Repeat exactly the lines from the start of the entries below through the line containing "(θ (°), log₁₀". Omit the rest.

**Data supplied**
-------
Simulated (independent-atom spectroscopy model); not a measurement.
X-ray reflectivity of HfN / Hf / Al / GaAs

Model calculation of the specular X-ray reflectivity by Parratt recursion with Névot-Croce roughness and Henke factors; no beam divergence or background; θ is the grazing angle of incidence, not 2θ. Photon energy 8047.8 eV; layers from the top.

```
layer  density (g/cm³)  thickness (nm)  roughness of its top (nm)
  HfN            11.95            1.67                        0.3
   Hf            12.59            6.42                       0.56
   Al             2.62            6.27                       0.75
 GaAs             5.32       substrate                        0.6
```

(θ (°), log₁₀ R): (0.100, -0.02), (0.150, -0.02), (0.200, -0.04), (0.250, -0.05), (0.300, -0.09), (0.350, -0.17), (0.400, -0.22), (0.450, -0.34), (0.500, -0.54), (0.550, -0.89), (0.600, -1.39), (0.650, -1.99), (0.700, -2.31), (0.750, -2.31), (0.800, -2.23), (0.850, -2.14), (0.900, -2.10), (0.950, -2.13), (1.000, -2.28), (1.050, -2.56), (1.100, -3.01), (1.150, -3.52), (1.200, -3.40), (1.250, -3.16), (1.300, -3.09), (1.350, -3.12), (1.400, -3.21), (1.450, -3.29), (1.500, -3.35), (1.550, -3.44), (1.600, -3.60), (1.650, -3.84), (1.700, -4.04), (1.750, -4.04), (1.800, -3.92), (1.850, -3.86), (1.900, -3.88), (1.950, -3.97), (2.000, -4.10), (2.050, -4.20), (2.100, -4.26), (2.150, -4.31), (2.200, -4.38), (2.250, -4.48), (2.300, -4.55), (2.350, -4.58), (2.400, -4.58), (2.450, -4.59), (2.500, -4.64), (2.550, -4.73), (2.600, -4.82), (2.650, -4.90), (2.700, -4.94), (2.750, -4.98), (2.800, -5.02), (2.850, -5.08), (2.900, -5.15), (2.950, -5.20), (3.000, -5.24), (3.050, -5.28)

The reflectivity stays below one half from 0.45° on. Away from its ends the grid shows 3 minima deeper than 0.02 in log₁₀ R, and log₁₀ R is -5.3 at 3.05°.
-------

**Answer box**
Simulated (independent-atom spectroscopy model); not a measurement.
X-ray reflectivity of HfN / Hf / Al / GaAs

Model calculation of the specular X-ray reflectivity by Parratt recursion with Névot-Croce roughness and Henke factors; no beam divergence or background; θ is the grazing angle of incidence, not 2θ. Photon energy 8047.8 eV; layers from the top.

```
layer  density (g/cm³)  thickness (nm)  roughness of its top (nm)
  HfN            11.95            1.67                        0.3
   Hf            12.59            6.42                       0.56
   Al             2.62            6.27                       0.75
 GaAs             5.32       substrate                        0.6
```

(θ (°), log₁₀ R): (0.100, -0.02), (0.150, -0.02), (0.200, -0.04), (0.250, -0.05), (0.300, -0.09), (0.350, -0.17), (0.400, -0.22), (0.450, -0.34), (0.500, -0.54), (0.550, -0.89), (0.600, -1.39), (0.650, -1.99), (0.700, -2.31), (0.750, -2.31), (0.800, -2.23), (0.850, -2.14), (0.900, -2.10), (0.950, -2.13), (1.000, -2.28), (1.050, -2.56), (1.100, -3.01), (1.150, -3.52), (1.200, -3.40), (1.250, -3.16), (1.300, -3.09), (1.350, -3.12), (1.400, -3.21), (1.450, -3.29), (1.500, -3.35), (1.550, -3.44), (1.600, -3.60), (1.650, -3.84), (1.700, -4.04), (1.750, -4.04), (1.800, -3.92), (1.850, -3.86), (1.900, -3.88), (1.950, -3.97), (2.000, -4.10), (2.050, -4.20), (2.100, -4.26), (2.150, -4.31), (2.200, -4.38), (2.250, -4.48), (2.300, -4.55), (2.350, -4.58), (2.400, -4.58), (2.450, -4.59), (2.500, -4.64), (2.550, -4.73), (2.600, -4.82), (2.650, -4.90), (2.700, -4.94), (2.750, -4.98), (2.800, -5.02), (2.850, -5.08), (2.900, -5.15), (2.950, -5.20), (3.000, -5.24), (3.050, -5.28)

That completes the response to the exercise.